> [Given records]
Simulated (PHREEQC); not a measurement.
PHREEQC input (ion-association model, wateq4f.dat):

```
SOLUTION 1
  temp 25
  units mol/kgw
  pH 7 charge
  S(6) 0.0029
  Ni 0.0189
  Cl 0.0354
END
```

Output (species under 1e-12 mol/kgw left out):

> [Required action]
Each line above is to be restated exactly as it stands.

> [Expected answer]
Simulated (PHREEQC); not a measurement.
PHREEQC input (ion-association model, wateq4f.dat):

```
SOLUTION 1
  temp 25
  units mol/kgw
  pH 7 charge
  S(6) 0.0029
  Ni 0.0189
  Cl 0.0354
END
```

Output (species under 1e-12 mol/kgw left out):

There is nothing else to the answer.